══════════

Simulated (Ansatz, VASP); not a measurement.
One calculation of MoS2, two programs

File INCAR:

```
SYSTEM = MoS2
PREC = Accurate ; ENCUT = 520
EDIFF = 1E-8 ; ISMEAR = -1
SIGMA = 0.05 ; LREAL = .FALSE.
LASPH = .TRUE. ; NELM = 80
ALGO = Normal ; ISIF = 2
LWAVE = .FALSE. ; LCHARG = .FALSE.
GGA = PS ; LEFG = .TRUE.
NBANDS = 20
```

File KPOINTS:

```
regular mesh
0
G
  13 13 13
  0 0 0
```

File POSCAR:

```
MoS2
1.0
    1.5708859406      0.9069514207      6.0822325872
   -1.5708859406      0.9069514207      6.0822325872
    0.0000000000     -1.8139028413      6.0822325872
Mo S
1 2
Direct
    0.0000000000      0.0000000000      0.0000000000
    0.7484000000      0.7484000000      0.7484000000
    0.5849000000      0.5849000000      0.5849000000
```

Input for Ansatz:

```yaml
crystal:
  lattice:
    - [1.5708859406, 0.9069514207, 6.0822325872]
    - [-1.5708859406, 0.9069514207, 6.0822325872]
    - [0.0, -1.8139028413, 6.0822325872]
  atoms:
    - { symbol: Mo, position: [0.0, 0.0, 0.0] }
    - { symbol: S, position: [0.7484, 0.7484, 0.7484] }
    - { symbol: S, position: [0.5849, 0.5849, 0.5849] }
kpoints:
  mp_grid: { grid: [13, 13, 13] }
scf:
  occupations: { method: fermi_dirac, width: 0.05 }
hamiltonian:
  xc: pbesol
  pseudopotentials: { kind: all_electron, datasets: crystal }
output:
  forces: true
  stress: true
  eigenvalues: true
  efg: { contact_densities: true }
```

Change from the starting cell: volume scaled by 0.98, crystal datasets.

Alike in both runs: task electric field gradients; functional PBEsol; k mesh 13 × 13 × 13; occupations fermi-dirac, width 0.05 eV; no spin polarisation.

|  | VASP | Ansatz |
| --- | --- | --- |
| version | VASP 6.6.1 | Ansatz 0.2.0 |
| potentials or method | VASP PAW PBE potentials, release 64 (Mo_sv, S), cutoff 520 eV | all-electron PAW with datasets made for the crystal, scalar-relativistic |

══════════

#### Assigned task
Print the lines above, unchanged, from the start of the records to the line with "Change from the", including that final line.

#### Solution
Simulated (Ansatz, VASP); not a measurement.
One calculation of MoS2, two programs

File INCAR:

```
SYSTEM = MoS2
PREC = Accurate ; ENCUT = 520
EDIFF = 1E-8 ; ISMEAR = -1
SIGMA = 0.05 ; LREAL = .FALSE.
LASPH = .TRUE. ; NELM = 80
ALGO = Normal ; ISIF = 2
LWAVE = .FALSE. ; LCHARG = .FALSE.
GGA = PS ; LEFG = .TRUE.
NBANDS = 20
```

File KPOINTS:

```
regular mesh
0
G
  13 13 13
  0 0 0
```

File POSCAR:

```
MoS2
1.0
    1.5708859406      0.9069514207      6.0822325872
   -1.5708859406      0.9069514207      6.0822325872
    0.0000000000     -1.8139028413      6.0822325872
Mo S
1 2
Direct
    0.0000000000      0.0000000000      0.0000000000
    0.7484000000      0.7484000000      0.7484000000
    0.5849000000      0.5849000000      0.5849000000
```

Input for Ansatz:

```yaml
crystal:
  lattice:
    - [1.5708859406, 0.9069514207, 6.0822325872]
    - [-1.5708859406, 0.9069514207, 6.0822325872]
    - [0.0, -1.8139028413, 6.0822325872]
  atoms:
    - { symbol: Mo, position: [0.0, 0.0, 0.0] }
    - { symbol: S, position: [0.7484, 0.7484, 0.7484] }
    - { symbol: S, position: [0.5849, 0.5849, 0.5849] }
kpoints:
  mp_grid: { grid: [13, 13, 13] }
scf:
  occupations: { method: fermi_dirac, width: 0.05 }
hamiltonian:
  xc: pbesol
  pseudopotentials: { kind: all_electron, datasets: crystal }
output:
  forces: true
  stress: true
  eigenvalues: true
  efg: { contact_densities: true }
```

Change from the starting cell: volume scaled by 0.98, crystal datasets.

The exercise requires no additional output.